- [Brief] Transcribe the records below exactly, from their first line through the line containing "A geometry from". Omit every line after it.

- [Recorded data]
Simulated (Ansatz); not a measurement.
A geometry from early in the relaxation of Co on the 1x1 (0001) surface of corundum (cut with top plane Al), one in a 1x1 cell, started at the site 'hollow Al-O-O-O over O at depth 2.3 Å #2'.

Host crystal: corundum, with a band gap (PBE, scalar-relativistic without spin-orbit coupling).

- [Worked solution]
Simulated (Ansatz); not a measurement.
A geometry from early in the relaxation of Co on the 1x1 (0001) surface of corundum (cut with top plane Al), one in a 1x1 cell, started at the site 'hollow Al-O-O-O over O at depth 2.3 Å #2'.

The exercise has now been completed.